**Information shown:**
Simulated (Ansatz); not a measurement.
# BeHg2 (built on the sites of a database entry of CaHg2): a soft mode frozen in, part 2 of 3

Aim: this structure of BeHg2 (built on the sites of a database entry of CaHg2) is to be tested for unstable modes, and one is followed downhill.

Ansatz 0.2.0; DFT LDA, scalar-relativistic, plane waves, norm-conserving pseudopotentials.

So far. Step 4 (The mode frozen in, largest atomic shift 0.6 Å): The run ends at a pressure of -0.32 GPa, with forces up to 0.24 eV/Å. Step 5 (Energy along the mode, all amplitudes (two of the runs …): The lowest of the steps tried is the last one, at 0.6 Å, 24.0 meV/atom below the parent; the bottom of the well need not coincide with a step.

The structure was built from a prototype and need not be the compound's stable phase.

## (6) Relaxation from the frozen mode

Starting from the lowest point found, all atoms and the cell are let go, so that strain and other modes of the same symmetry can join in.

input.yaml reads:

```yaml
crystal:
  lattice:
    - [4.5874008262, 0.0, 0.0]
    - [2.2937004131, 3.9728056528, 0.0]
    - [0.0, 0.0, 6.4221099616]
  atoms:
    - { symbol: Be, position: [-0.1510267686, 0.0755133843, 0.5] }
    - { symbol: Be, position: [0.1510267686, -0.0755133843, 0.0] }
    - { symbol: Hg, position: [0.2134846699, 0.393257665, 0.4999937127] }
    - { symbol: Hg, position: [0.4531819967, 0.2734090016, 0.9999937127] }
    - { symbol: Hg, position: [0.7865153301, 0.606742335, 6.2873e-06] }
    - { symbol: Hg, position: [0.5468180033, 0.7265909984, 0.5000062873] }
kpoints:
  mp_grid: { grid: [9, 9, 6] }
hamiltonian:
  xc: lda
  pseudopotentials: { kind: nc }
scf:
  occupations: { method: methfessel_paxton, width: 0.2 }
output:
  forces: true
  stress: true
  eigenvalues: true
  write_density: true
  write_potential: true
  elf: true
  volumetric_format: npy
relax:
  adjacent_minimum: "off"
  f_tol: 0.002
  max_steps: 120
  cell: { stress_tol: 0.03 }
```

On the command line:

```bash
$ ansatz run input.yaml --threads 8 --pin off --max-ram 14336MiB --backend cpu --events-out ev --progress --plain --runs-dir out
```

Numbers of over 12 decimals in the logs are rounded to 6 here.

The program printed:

**Work item:**
Copy out only the lines above from the one with "Aim: this structure" to the one with "Ansatz 0.2.0; DFT", inclusive, exactly as they stand.

**Exercise response:**
Aim: this structure of BeHg2 (built on the sites of a database entry of CaHg2) is to be tested for unstable modes, and one is followed downhill.

Ansatz 0.2.0; DFT LDA, scalar-relativistic, plane waves, norm-conserving pseudopotentials.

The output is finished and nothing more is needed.